Work item: The line containing "Task: What does" marks the end, so write out exactly every line from the top of the entries below through that one.

Records provided:
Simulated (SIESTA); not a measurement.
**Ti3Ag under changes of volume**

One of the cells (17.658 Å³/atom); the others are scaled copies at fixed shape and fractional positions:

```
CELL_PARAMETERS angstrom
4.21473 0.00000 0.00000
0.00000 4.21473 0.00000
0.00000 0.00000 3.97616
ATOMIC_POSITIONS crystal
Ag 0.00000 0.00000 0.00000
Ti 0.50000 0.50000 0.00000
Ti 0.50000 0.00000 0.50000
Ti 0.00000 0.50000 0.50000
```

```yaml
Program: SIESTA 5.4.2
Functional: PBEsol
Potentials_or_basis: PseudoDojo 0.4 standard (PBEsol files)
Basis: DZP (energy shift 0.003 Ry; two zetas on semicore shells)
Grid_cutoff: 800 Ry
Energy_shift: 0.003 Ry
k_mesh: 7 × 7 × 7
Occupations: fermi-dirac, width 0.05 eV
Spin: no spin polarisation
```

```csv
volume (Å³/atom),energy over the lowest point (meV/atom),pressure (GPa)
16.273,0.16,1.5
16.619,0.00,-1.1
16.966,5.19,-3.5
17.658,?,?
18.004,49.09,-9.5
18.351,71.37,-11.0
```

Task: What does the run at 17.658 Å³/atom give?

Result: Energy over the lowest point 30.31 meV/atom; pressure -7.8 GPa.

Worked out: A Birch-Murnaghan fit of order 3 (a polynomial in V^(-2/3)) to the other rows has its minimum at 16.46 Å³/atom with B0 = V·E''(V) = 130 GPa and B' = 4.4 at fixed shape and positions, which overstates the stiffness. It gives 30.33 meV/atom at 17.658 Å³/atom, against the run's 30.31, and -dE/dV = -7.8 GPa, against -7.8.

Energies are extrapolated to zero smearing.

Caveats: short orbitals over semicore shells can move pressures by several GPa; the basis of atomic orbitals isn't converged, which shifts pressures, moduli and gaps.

Your solution:
Simulated (SIESTA); not a measurement.
**Ti3Ag under changes of volume**

One of the cells (17.658 Å³/atom); the others are scaled copies at fixed shape and fractional positions:

```
CELL_PARAMETERS angstrom
4.21473 0.00000 0.00000
0.00000 4.21473 0.00000
0.00000 0.00000 3.97616
ATOMIC_POSITIONS crystal
Ag 0.00000 0.00000 0.00000
Ti 0.50000 0.50000 0.00000
Ti 0.50000 0.00000 0.50000
Ti 0.00000 0.50000 0.50000
```

```yaml
Program: SIESTA 5.4.2
Functional: PBEsol
Potentials_or_basis: PseudoDojo 0.4 standard (PBEsol files)
Basis: DZP (energy shift 0.003 Ry; two zetas on semicore shells)
Grid_cutoff: 800 Ry
Energy_shift: 0.003 Ry
k_mesh: 7 × 7 × 7
Occupations: fermi-dirac, width 0.05 eV
Spin: no spin polarisation
```

```csv
volume (Å³/atom),energy over the lowest point (meV/atom),pressure (GPa)
16.273,0.16,1.5
16.619,0.00,-1.1
16.966,5.19,-3.5
17.658,?,?
18.004,49.09,-9.5
18.351,71.37,-11.0
```

Task: What does the run at 17.658 Å³/atom give?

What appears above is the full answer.